### [Work instruction]
Your answer must match the data word for word.

### [Recorded data]
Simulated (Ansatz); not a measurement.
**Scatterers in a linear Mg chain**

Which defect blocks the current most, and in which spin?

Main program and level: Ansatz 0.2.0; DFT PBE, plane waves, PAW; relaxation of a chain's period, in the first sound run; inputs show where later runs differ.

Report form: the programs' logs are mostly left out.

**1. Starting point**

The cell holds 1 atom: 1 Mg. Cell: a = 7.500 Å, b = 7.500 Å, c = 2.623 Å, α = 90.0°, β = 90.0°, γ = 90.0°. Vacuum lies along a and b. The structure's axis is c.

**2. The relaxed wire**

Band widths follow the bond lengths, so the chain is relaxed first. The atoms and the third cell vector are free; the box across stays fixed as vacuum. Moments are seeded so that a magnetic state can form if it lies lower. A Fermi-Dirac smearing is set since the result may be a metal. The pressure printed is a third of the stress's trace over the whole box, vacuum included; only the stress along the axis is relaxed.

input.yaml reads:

### [Problem solution]
Simulated (Ansatz); not a measurement.
**Scatterers in a linear Mg chain**

Which defect blocks the current most, and in which spin?

Main program and level: Ansatz 0.2.0; DFT PBE, plane waves, PAW; relaxation of a chain's period, in the first sound run; inputs show where later runs differ.

Report form: the programs' logs are mostly left out.

**1. Starting point**

The cell holds 1 atom: 1 Mg. Cell: a = 7.500 Å, b = 7.500 Å, c = 2.623 Å, α = 90.0°, β = 90.0°, γ = 90.0°. Vacuum lies along a and b. The structure's axis is c.

**2. The relaxed wire**

Band widths follow the bond lengths, so the chain is relaxed first. The atoms and the third cell vector are free; the box across stays fixed as vacuum. Moments are seeded so that a magnetic state can form if it lies lower. A Fermi-Dirac smearing is set since the result may be a metal. The pressure printed is a third of the stress's trace over the whole box, vacuum included; only the stress along the axis is relaxed.

input.yaml reads:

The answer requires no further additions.